DATASET EXTRACT >>
========================================

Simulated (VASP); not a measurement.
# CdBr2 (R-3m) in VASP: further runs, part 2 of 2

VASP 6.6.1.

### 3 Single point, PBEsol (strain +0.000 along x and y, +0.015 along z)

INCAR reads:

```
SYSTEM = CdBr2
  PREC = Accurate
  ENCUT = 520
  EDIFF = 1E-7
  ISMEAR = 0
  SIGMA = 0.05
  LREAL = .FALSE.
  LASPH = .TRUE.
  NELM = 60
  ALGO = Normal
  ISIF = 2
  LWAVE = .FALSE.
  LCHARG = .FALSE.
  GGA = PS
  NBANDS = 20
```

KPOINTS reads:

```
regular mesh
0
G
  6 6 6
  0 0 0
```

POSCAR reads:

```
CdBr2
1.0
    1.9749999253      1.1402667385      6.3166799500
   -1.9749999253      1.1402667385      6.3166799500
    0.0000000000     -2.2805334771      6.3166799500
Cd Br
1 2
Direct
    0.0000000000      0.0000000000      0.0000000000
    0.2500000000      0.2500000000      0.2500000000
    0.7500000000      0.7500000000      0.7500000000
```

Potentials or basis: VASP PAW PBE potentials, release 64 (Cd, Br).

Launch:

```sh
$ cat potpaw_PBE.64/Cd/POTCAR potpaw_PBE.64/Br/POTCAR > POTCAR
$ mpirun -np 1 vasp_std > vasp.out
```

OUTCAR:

========================================

WORK ITEM >>
Look above and return each line of the records exactly, from the very first through the line with "Potentials or basis: VASP", both included.

EXPECTED ANSWER >>
Simulated (VASP); not a measurement.
# CdBr2 (R-3m) in VASP: further runs, part 2 of 2

VASP 6.6.1.

### 3 Single point, PBEsol (strain +0.000 along x and y, +0.015 along z)

INCAR reads:

```
SYSTEM = CdBr2
  PREC = Accurate
  ENCUT = 520
  EDIFF = 1E-7
  ISMEAR = 0
  SIGMA = 0.05
  LREAL = .FALSE.
  LASPH = .TRUE.
  NELM = 60
  ALGO = Normal
  ISIF = 2
  LWAVE = .FALSE.
  LCHARG = .FALSE.
  GGA = PS
  NBANDS = 20
```

KPOINTS reads:

```
regular mesh
0
G
  6 6 6
  0 0 0
```

POSCAR reads:

```
CdBr2
1.0
    1.9749999253      1.1402667385      6.3166799500
   -1.9749999253      1.1402667385      6.3166799500
    0.0000000000     -2.2805334771      6.3166799500
Cd Br
1 2
Direct
    0.0000000000      0.0000000000      0.0000000000
    0.2500000000      0.2500000000      0.2500000000
    0.7500000000      0.7500000000      0.7500000000
```

Potentials or basis: VASP PAW PBE potentials, release 64 (Cd, Br).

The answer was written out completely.